[Brief]: Of the records that follow, copy only the lines from the line containing "1.20 | 2.142 |" to the line containing "A: At x = 2", both included, exactly as written.

========================================
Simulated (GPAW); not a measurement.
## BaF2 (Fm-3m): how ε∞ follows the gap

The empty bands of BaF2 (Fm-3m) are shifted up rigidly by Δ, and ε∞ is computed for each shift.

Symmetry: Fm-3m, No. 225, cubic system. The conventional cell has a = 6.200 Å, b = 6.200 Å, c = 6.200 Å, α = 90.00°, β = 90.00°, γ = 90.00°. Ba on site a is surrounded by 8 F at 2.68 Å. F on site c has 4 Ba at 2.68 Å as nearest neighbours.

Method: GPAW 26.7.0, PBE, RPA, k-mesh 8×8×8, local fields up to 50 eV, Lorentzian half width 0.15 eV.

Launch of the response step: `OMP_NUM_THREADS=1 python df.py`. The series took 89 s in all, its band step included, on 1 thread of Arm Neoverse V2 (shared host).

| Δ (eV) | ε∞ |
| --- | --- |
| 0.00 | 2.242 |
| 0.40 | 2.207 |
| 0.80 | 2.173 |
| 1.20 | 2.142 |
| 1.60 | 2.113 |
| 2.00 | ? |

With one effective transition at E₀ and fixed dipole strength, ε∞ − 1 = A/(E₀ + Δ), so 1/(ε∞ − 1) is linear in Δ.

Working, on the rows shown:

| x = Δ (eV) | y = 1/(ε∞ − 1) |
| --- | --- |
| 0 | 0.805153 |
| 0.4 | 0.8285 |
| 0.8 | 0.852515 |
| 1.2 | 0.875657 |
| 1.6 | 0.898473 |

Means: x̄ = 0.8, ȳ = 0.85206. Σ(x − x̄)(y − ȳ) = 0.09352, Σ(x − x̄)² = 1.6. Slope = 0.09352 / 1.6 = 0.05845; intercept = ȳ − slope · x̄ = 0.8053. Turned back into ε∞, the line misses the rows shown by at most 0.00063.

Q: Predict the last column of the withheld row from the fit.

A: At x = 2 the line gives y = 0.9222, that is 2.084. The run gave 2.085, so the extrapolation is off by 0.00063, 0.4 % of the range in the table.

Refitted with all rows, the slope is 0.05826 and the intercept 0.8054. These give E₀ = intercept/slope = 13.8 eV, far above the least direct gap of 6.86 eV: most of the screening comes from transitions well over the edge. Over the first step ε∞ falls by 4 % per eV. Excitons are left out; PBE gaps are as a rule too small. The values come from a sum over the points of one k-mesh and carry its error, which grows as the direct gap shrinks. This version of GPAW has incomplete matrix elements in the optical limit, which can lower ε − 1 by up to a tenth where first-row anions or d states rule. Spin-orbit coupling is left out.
========================================

[Answer box]:
| 1.20 | 2.142 |
| 1.60 | 2.113 |
| 2.00 | ? |

With one effective transition at E₀ and fixed dipole strength, ε∞ − 1 = A/(E₀ + Δ), so 1/(ε∞ − 1) is linear in Δ.

Working, on the rows shown:

| x = Δ (eV) | y = 1/(ε∞ − 1) |
| --- | --- |
| 0 | 0.805153 |
| 0.4 | 0.8285 |
| 0.8 | 0.852515 |
| 1.2 | 0.875657 |
| 1.6 | 0.898473 |

Means: x̄ = 0.8, ȳ = 0.85206. Σ(x − x̄)(y − ȳ) = 0.09352, Σ(x − x̄)² = 1.6. Slope = 0.09352 / 1.6 = 0.05845; intercept = ȳ − slope · x̄ = 0.8053. Turned back into ε∞, the line misses the rows shown by at most 0.00063.

Q: Predict the last column of the withheld row from the fit.

A: At x = 2 the line gives y = 0.9222, that is 2.084. The run gave 2.085, so the extrapolation is off by 0.00063, 0.4 % of the range in the table.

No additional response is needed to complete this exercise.